[Assignment] Only some lines are wanted. Transcribe, exactly, the lines below from the line with "Aim: the vertical" up to and including the line with "SiH2Br2 has 5".

[Data for analysis]
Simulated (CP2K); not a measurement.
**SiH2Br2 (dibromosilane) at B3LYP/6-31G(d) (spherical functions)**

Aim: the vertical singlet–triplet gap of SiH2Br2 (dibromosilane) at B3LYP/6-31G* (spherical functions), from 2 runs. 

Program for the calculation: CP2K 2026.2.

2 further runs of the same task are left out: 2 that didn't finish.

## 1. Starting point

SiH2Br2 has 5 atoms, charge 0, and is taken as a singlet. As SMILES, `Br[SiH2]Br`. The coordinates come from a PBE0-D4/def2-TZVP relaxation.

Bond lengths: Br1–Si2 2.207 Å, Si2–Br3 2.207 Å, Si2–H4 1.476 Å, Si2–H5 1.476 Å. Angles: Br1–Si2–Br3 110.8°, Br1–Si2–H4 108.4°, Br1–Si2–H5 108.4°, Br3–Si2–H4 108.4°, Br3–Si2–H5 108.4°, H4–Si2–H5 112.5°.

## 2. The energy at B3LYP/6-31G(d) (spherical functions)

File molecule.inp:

[Written answer]
Aim: the vertical singlet–triplet gap of SiH2Br2 (dibromosilane) at B3LYP/6-31G* (spherical functions), from 2 runs. 

Program for the calculation: CP2K 2026.2.

2 further runs of the same task are left out: 2 that didn't finish.

## 1. Starting point

SiH2Br2 has 5 atoms, charge 0, and is taken as a singlet. As SMILES, `Br[SiH2]Br`. The coordinates come from a PBE0-D4/def2-TZVP relaxation.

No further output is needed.